** Opening GIVEN INFORMATION block **

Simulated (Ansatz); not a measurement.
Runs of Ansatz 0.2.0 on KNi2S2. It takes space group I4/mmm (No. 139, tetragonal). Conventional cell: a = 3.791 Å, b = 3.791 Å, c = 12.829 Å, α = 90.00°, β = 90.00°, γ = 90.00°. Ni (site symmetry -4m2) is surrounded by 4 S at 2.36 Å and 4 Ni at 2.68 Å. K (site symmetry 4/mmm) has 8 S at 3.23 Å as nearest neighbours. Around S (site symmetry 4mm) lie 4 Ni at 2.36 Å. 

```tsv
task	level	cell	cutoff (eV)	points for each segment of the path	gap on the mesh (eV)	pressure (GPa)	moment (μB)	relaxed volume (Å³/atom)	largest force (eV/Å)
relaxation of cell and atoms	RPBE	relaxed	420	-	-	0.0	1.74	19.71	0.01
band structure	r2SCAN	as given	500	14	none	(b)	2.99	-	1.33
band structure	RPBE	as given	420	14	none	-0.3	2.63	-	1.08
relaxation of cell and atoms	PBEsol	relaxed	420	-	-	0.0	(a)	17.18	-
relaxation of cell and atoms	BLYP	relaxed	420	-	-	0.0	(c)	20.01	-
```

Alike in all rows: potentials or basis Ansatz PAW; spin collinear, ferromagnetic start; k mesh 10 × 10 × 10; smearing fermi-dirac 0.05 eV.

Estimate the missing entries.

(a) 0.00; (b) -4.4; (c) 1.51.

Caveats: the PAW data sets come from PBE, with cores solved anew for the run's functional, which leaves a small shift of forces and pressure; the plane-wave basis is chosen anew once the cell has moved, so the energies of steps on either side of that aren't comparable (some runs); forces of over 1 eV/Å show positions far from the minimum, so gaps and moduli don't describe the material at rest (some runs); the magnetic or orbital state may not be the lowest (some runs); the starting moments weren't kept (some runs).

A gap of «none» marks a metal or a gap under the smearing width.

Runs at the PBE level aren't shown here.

** Closing GIVEN INFORMATION block **

WORK REQUEST:
Look above and return each line of the records exactly, from the very first through the line with "(a) 0.00; (b) -4.4; (c) 1.51.", both included.

WRITTEN RESPONSE:
Simulated (Ansatz); not a measurement.
Runs of Ansatz 0.2.0 on KNi2S2. It takes space group I4/mmm (No. 139, tetragonal). Conventional cell: a = 3.791 Å, b = 3.791 Å, c = 12.829 Å, α = 90.00°, β = 90.00°, γ = 90.00°. Ni (site symmetry -4m2) is surrounded by 4 S at 2.36 Å and 4 Ni at 2.68 Å. K (site symmetry 4/mmm) has 8 S at 3.23 Å as nearest neighbours. Around S (site symmetry 4mm) lie 4 Ni at 2.36 Å. 

```tsv
task	level	cell	cutoff (eV)	points for each segment of the path	gap on the mesh (eV)	pressure (GPa)	moment (μB)	relaxed volume (Å³/atom)	largest force (eV/Å)
relaxation of cell and atoms	RPBE	relaxed	420	-	-	0.0	1.74	19.71	0.01
band structure	r2SCAN	as given	500	14	none	(b)	2.99	-	1.33
band structure	RPBE	as given	420	14	none	-0.3	2.63	-	1.08
relaxation of cell and atoms	PBEsol	relaxed	420	-	-	0.0	(a)	17.18	-
relaxation of cell and atoms	BLYP	relaxed	420	-	-	0.0	(c)	20.01	-
```

Alike in all rows: potentials or basis Ansatz PAW; spin collinear, ferromagnetic start; k mesh 10 × 10 × 10; smearing fermi-dirac 0.05 eV.

Estimate the missing entries.

(a) 0.00; (b) -4.4; (c) 1.51.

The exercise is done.